□ □ □ □ □ □ □

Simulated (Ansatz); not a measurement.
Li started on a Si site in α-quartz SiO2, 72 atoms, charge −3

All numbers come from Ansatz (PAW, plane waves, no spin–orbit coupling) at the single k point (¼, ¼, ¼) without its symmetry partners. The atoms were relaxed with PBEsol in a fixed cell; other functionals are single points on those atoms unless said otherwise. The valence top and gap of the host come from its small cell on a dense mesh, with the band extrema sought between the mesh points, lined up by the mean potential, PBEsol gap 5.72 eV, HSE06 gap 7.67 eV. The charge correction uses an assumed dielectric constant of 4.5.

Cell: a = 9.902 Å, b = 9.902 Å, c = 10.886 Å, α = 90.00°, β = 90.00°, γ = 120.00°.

□ □ □ □ □ □ □

◆ ASSIGNED TASK
Every line of the material must be returned exactly as it appears.

◆ WRITTEN RESPONSE
Simulated (Ansatz); not a measurement.
Li started on a Si site in α-quartz SiO2, 72 atoms, charge −3

All numbers come from Ansatz (PAW, plane waves, no spin–orbit coupling) at the single k point (¼, ¼, ¼) without its symmetry partners. The atoms were relaxed with PBEsol in a fixed cell; other functionals are single points on those atoms unless said otherwise. The valence top and gap of the host come from its small cell on a dense mesh, with the band extrema sought between the mesh points, lined up by the mean potential, PBEsol gap 5.72 eV, HSE06 gap 7.67 eV. The charge correction uses an assumed dielectric constant of 4.5.

Cell: a = 9.902 Å, b = 9.902 Å, c = 10.886 Å, α = 90.00°, β = 90.00°, γ = 120.00°.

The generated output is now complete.